> _LISTED RECORDS_:
[Start of section]

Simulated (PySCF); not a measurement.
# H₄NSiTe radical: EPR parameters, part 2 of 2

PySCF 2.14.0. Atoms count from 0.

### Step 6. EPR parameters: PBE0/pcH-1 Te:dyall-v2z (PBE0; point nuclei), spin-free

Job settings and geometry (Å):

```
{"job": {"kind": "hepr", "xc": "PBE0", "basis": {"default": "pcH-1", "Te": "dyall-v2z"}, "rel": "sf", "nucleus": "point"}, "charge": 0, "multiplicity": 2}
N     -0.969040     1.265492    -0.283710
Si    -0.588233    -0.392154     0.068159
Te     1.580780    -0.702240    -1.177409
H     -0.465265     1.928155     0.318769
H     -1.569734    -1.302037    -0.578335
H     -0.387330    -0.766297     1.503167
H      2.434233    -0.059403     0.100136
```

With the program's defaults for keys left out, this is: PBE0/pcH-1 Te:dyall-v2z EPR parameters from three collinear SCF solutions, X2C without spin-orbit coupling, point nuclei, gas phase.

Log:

[End of section]

Set down only the lines above that fall between the line holding "# H₄NSiTe radical: EPR" and the line holding "With the program's", inclusive, keeping each exact.

# H₄NSiTe radical: EPR parameters, part 2 of 2

PySCF 2.14.0. Atoms count from 0.

### Step 6. EPR parameters: PBE0/pcH-1 Te:dyall-v2z (PBE0; point nuclei), spin-free

Job settings and geometry (Å):

```
{"job": {"kind": "hepr", "xc": "PBE0", "basis": {"default": "pcH-1", "Te": "dyall-v2z"}, "rel": "sf", "nucleus": "point"}, "charge": 0, "multiplicity": 2}
N     -0.969040     1.265492    -0.283710
Si    -0.588233    -0.392154     0.068159
Te     1.580780    -0.702240    -1.177409
H     -0.465265     1.928155     0.318769
H     -1.569734    -1.302037    -0.578335
H     -0.387330    -0.766297     1.503167
H      2.434233    -0.059403     0.100136
```

With the program's defaults for keys left out, this is: PBE0/pcH-1 Te:dyall-v2z EPR parameters from three collinear SCF solutions, X2C without spin-orbit coupling, point nuclei, gas phase.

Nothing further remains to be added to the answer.